What you give back should be exactly the opening lines of the data, ending with the line that contains "VASP 6.6.1 |" and including it.

++++ Record set

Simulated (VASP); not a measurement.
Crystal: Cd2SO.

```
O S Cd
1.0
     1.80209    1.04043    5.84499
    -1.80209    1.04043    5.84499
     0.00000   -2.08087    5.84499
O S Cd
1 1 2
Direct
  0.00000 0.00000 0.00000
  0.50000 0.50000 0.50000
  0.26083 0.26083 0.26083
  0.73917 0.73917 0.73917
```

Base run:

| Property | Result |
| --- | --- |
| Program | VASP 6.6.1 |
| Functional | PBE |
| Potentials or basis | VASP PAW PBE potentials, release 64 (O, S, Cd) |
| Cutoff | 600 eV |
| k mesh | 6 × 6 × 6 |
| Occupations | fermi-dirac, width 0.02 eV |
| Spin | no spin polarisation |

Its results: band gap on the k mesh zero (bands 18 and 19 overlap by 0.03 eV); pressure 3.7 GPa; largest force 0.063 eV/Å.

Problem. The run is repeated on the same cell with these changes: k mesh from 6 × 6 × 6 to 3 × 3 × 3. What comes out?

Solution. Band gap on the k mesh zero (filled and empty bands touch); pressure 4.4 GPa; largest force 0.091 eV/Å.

++++++++

### [Your response]
Simulated (VASP); not a measurement.
Crystal: Cd2SO.

```
O S Cd
1.0
     1.80209    1.04043    5.84499
    -1.80209    1.04043    5.84499
     0.00000   -2.08087    5.84499
O S Cd
1 1 2
Direct
  0.00000 0.00000 0.00000
  0.50000 0.50000 0.50000
  0.26083 0.26083 0.26083
  0.73917 0.73917 0.73917
```

Base run:

| Property | Result |
| --- | --- |
| Program | VASP 6.6.1 |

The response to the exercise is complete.